* * * *

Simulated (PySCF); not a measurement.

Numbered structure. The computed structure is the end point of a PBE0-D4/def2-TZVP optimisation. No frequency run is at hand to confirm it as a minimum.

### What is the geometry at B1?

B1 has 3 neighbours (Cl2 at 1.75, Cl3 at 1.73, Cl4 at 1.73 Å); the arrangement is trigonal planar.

* * * *

• **Work item**
Using the data above, extract exactly the lines from the one that holds "Numbered structure. The" to the one that holds "### What is the geometry at B1?", both ends included, and no others.

• **Answer area**
Numbered structure. The computed structure is the end point of a PBE0-D4/def2-TZVP optimisation. No frequency run is at hand to confirm it as a minimum.

### What is the geometry at B1?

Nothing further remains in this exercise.